-- Stored data follows --

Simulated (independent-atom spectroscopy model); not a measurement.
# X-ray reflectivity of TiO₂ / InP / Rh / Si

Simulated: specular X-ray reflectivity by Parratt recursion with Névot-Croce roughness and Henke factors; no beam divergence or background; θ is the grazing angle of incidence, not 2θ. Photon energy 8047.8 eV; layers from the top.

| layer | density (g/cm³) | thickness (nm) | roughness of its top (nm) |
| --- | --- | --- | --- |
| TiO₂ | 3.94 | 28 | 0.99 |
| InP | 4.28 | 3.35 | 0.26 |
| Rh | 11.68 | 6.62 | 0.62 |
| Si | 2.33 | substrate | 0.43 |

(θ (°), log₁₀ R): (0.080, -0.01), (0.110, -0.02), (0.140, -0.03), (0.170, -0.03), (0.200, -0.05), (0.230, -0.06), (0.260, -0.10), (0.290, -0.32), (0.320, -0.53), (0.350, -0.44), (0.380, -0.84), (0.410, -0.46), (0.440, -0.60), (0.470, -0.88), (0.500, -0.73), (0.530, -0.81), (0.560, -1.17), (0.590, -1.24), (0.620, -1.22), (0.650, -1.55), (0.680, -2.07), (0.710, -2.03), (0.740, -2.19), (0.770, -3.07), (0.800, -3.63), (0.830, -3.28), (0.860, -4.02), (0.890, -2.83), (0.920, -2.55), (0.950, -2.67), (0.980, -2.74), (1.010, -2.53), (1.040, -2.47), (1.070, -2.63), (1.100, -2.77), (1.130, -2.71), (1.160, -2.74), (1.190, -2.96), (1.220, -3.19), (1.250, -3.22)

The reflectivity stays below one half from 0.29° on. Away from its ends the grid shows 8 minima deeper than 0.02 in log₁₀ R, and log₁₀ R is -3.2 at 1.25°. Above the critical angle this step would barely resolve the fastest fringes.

-- Stored data concluded --

Work task
The required output is every line above from the one with "its top (nm) |" down to the one with "(θ (°), log₁₀", restated word for word, ends included.

Result
| layer | density (g/cm³) | thickness (nm) | roughness of its top (nm) |
| --- | --- | --- | --- |
| TiO₂ | 3.94 | 28 | 0.99 |
| InP | 4.28 | 3.35 | 0.26 |
| Rh | 11.68 | 6.62 | 0.62 |
| Si | 2.33 | substrate | 0.43 |

(θ (°), log₁₀ R): (0.080, -0.01), (0.110, -0.02), (0.140, -0.03), (0.170, -0.03), (0.200, -0.05), (0.230, -0.06), (0.260, -0.10), (0.290, -0.32), (0.320, -0.53), (0.350, -0.44), (0.380, -0.84), (0.410, -0.46), (0.440, -0.60), (0.470, -0.88), (0.500, -0.73), (0.530, -0.81), (0.560, -1.17), (0.590, -1.24), (0.620, -1.22), (0.650, -1.55), (0.680, -2.07), (0.710, -2.03), (0.740, -2.19), (0.770, -3.07), (0.800, -3.63), (0.830, -3.28), (0.860, -4.02), (0.890, -2.83), (0.920, -2.55), (0.950, -2.67), (0.980, -2.74), (1.010, -2.53), (1.040, -2.47), (1.070, -2.63), (1.100, -2.77), (1.130, -2.71), (1.160, -2.74), (1.190, -2.96), (1.220, -3.19), (1.250, -3.22)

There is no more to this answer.